**Material supplied:**
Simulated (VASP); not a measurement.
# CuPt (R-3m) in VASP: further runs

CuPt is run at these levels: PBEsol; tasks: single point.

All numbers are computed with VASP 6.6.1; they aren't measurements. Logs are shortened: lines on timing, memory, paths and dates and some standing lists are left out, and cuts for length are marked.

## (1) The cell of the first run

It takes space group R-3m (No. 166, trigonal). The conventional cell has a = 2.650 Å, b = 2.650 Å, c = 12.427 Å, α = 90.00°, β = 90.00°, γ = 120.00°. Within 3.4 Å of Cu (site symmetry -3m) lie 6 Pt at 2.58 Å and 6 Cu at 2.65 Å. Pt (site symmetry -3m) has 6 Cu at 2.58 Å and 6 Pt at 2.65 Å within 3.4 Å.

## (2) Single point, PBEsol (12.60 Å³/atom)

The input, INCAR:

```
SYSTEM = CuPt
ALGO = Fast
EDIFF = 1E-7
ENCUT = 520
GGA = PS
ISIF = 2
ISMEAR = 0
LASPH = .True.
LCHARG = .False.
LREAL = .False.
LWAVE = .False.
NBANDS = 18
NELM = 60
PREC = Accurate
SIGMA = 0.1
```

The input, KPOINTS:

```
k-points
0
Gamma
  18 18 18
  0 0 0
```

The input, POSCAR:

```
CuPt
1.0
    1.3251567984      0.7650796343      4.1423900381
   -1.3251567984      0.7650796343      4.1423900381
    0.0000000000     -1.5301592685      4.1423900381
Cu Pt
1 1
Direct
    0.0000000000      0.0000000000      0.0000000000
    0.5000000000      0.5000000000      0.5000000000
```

**Work item:** All lines from the opening of the material through the line that contains "## (1) The cell of the first run" are to be printed exactly, with no others.

**Response:**
Simulated (VASP); not a measurement.
# CuPt (R-3m) in VASP: further runs

CuPt is run at these levels: PBEsol; tasks: single point.

All numbers are computed with VASP 6.6.1; they aren't measurements. Logs are shortened: lines on timing, memory, paths and dates and some standing lists are left out, and cuts for length are marked.

## (1) The cell of the first run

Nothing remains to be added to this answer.